§ **Given records**:
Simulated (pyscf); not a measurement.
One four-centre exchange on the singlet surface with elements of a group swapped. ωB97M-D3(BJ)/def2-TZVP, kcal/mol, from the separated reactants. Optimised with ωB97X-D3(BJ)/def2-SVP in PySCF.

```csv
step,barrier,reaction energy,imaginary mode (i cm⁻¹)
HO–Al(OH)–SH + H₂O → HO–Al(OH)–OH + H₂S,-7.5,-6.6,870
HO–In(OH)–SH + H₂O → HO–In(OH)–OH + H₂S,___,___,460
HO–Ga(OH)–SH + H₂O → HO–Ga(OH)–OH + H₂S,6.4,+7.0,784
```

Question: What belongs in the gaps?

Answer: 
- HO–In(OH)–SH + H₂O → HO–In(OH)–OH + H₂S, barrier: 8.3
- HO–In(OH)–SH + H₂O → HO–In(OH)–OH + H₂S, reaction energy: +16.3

§ **Requirement**: Write out the full listing without altering anything.

§ **Written solution**:
Simulated (pyscf); not a measurement.
One four-centre exchange on the singlet surface with elements of a group swapped. ωB97M-D3(BJ)/def2-TZVP, kcal/mol, from the separated reactants. Optimised with ωB97X-D3(BJ)/def2-SVP in PySCF.

```csv
step,barrier,reaction energy,imaginary mode (i cm⁻¹)
HO–Al(OH)–SH + H₂O → HO–Al(OH)–OH + H₂S,-7.5,-6.6,870
HO–In(OH)–SH + H₂O → HO–In(OH)–OH + H₂S,___,___,460
HO–Ga(OH)–SH + H₂O → HO–Ga(OH)–OH + H₂S,6.4,+7.0,784
```

Question: What belongs in the gaps?

Answer: 
- HO–In(OH)–SH + H₂O → HO–In(OH)–OH + H₂S, barrier: 8.3
- HO–In(OH)–SH + H₂O → HO–In(OH)–OH + H₂S, reaction energy: +16.3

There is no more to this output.